* _Work request_
The lines from the start of the listing through the line containing "## (1) The structure" should be printed exactly, and no other lines should be printed.

* _Extracted records_
::::::::::

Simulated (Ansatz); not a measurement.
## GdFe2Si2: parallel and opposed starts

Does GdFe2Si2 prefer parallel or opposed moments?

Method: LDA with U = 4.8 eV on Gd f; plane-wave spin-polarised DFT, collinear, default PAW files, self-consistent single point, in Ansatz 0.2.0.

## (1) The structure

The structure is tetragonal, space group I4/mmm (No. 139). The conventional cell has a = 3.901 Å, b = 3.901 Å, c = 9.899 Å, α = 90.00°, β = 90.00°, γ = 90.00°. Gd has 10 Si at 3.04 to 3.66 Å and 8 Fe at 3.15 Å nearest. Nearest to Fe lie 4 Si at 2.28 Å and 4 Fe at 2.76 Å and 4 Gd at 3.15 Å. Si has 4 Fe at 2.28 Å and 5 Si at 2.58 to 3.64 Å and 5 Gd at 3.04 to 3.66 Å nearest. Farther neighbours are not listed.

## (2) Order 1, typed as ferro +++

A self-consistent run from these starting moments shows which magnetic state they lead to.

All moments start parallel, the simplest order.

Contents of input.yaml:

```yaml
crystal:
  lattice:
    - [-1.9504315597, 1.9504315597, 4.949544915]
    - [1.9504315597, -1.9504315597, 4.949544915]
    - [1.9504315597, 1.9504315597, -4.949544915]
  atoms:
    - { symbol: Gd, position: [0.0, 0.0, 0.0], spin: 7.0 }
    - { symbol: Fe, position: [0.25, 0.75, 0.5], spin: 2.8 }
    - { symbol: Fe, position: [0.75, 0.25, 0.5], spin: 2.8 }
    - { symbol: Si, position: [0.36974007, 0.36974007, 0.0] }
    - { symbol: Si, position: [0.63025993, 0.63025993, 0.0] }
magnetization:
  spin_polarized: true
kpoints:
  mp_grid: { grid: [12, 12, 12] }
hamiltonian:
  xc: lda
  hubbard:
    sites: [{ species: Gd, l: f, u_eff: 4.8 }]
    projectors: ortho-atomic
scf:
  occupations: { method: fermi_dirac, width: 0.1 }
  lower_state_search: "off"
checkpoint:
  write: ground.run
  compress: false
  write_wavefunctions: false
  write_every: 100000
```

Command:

::::::::::

* _Task output_
Simulated (Ansatz); not a measurement.
## GdFe2Si2: parallel and opposed starts

Does GdFe2Si2 prefer parallel or opposed moments?

Method: LDA with U = 4.8 eV on Gd f; plane-wave spin-polarised DFT, collinear, default PAW files, self-consistent single point, in Ansatz 0.2.0.

## (1) The structure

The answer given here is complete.